SUPPLIED MATERIAL -

===============

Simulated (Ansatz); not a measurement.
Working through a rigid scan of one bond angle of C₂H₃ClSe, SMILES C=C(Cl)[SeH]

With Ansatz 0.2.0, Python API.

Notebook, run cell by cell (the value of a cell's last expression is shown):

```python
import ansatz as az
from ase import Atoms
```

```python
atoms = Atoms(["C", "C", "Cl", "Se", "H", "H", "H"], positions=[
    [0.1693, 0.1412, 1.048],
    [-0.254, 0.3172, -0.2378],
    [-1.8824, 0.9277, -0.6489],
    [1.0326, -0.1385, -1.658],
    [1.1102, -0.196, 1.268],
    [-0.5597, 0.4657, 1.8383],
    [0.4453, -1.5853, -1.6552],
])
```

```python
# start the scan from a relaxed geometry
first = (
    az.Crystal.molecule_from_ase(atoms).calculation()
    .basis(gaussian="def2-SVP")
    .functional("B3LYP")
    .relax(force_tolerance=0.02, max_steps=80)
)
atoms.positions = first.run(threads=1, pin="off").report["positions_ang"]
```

===============

ACTIVITY - In full and without error, retype the entries above.

RESULT -
Simulated (Ansatz); not a measurement.
Working through a rigid scan of one bond angle of C₂H₃ClSe, SMILES C=C(Cl)[SeH]

With Ansatz 0.2.0, Python API.

Notebook, run cell by cell (the value of a cell's last expression is shown):

```python
import ansatz as az
from ase import Atoms
```

```python
atoms = Atoms(["C", "C", "Cl", "Se", "H", "H", "H"], positions=[
    [0.1693, 0.1412, 1.048],
    [-0.254, 0.3172, -0.2378],
    [-1.8824, 0.9277, -0.6489],
    [1.0326, -0.1385, -1.658],
    [1.1102, -0.196, 1.268],
    [-0.5597, 0.4657, 1.8383],
    [0.4453, -1.5853, -1.6552],
])
```

```python
# start the scan from a relaxed geometry
first = (
    az.Crystal.molecule_from_ase(atoms).calculation()
    .basis(gaussian="def2-SVP")
    .functional("B3LYP")
    .relax(force_tolerance=0.02, max_steps=80)
)
atoms.positions = first.run(threads=1, pin="off").report["positions_ang"]
```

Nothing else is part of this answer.